/---
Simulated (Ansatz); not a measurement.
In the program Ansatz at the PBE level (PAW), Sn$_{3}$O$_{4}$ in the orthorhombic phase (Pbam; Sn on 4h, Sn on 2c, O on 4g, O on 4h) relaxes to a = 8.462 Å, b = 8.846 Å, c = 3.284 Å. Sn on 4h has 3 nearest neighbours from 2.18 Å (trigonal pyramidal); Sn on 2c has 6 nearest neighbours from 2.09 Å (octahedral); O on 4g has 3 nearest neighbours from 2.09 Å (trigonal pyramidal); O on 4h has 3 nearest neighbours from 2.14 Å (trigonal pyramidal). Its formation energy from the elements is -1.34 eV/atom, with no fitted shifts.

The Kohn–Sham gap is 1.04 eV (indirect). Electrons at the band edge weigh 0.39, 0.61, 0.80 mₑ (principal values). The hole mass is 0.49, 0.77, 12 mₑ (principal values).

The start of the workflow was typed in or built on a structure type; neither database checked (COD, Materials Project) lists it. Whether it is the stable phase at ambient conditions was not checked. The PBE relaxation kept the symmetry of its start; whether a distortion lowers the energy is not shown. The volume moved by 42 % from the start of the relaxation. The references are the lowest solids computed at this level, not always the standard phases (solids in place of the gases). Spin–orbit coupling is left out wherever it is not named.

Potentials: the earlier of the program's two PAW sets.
\---

**WORK TASK:** The entries above hold a line with "The Kohn–Sham gap" and a later line with "The start of the workflow". Write out exactly those lines and all lines between, nothing more.

**TASK ANSWER:**
The Kohn–Sham gap is 1.04 eV (indirect). Electrons at the band edge weigh 0.39, 0.61, 0.80 mₑ (principal values). The hole mass is 0.49, 0.77, 12 mₑ (principal values).

The start of the workflow was typed in or built on a structure type; neither database checked (COD, Materials Project) lists it. Whether it is the stable phase at ambient conditions was not checked. The PBE relaxation kept the symmetry of its start; whether a distortion lowers the energy is not shown. The volume moved by 42 % from the start of the relaxation. The references are the lowest solids computed at this level, not always the standard phases (solids in place of the gases). Spin–orbit coupling is left out wherever it is not named.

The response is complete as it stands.